WORK REQUEST: Until you reach the line containing "Machine-learned potentials (CHGNet", reproduce each line of the listing exactly, please, and include that line as well.

THE DATA:
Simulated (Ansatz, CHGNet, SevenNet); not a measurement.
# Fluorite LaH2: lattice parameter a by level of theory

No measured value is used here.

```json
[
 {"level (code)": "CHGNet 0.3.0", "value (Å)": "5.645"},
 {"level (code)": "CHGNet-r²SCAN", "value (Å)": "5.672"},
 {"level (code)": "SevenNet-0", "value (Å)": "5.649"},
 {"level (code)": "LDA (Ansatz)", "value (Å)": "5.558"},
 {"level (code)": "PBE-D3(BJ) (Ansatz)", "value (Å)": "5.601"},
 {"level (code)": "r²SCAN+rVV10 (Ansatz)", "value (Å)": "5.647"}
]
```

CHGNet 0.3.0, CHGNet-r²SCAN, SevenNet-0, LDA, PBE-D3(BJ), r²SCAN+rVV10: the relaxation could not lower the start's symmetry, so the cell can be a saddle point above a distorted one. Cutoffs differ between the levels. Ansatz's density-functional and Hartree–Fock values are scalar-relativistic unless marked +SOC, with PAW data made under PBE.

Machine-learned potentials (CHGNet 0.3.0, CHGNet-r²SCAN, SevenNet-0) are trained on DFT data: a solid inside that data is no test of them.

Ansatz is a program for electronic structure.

TASK RESPONSE:
Simulated (Ansatz, CHGNet, SevenNet); not a measurement.
# Fluorite LaH2: lattice parameter a by level of theory

No measured value is used here.

```json
[
 {"level (code)": "CHGNet 0.3.0", "value (Å)": "5.645"},
 {"level (code)": "CHGNet-r²SCAN", "value (Å)": "5.672"},
 {"level (code)": "SevenNet-0", "value (Å)": "5.649"},
 {"level (code)": "LDA (Ansatz)", "value (Å)": "5.558"},
 {"level (code)": "PBE-D3(BJ) (Ansatz)", "value (Å)": "5.601"},
 {"level (code)": "r²SCAN+rVV10 (Ansatz)", "value (Å)": "5.647"}
]
```

CHGNet 0.3.0, CHGNet-r²SCAN, SevenNet-0, LDA, PBE-D3(BJ), r²SCAN+rVV10: the relaxation could not lower the start's symmetry, so the cell can be a saddle point above a distorted one. Cutoffs differ between the levels. Ansatz's density-functional and Hartree–Fock values are scalar-relativistic unless marked +SOC, with PAW data made under PBE.

Machine-learned potentials (CHGNet 0.3.0, CHGNet-r²SCAN, SevenNet-0) are trained on DFT data: a solid inside that data is no test of them.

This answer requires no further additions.